▶ [REQUIRED ACTION] Please write out exactly the lines of the data below from the line holding "short molecular-dynamics run**" through the line holding "## Step 1: The structure to begin with", and leave out the rest.

▶ [RECORD EXTRACTS]
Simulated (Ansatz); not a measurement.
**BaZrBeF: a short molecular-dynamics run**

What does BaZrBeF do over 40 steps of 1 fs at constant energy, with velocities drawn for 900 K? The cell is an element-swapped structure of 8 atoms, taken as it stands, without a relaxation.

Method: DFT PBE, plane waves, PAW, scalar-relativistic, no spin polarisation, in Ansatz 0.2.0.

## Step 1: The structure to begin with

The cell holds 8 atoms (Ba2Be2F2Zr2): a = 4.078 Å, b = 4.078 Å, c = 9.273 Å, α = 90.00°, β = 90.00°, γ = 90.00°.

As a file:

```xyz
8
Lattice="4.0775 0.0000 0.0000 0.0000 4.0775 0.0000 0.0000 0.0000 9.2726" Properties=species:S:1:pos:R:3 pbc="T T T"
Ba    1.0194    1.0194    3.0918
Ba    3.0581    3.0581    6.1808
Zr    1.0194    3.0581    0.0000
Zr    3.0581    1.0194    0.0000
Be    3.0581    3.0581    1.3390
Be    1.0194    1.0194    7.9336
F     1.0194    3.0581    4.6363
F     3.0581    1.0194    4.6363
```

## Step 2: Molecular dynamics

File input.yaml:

▶ [EXERCISE RESULT]
**BaZrBeF: a short molecular-dynamics run**

What does BaZrBeF do over 40 steps of 1 fs at constant energy, with velocities drawn for 900 K? The cell is an element-swapped structure of 8 atoms, taken as it stands, without a relaxation.

Method: DFT PBE, plane waves, PAW, scalar-relativistic, no spin polarisation, in Ansatz 0.2.0.

## Step 1: The structure to begin with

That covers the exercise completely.